• Entries provided:
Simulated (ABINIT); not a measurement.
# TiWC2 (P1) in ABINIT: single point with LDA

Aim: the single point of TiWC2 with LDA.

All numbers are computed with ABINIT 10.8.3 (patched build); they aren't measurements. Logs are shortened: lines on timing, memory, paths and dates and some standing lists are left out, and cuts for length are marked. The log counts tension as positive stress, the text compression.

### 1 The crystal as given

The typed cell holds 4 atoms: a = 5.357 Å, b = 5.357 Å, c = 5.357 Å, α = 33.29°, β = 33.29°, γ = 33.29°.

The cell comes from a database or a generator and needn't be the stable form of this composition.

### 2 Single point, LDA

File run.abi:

• Work order: With nothing added or left out, print the data again.

• Written reply:
Simulated (ABINIT); not a measurement.
# TiWC2 (P1) in ABINIT: single point with LDA

Aim: the single point of TiWC2 with LDA.

All numbers are computed with ABINIT 10.8.3 (patched build); they aren't measurements. Logs are shortened: lines on timing, memory, paths and dates and some standing lists are left out, and cuts for length are marked. The log counts tension as positive stress, the text compression.

### 1 The crystal as given

The typed cell holds 4 atoms: a = 5.357 Å, b = 5.357 Å, c = 5.357 Å, α = 33.29°, β = 33.29°, γ = 33.29°.

The cell comes from a database or a generator and needn't be the stable form of this composition.

### 2 Single point, LDA

File run.abi:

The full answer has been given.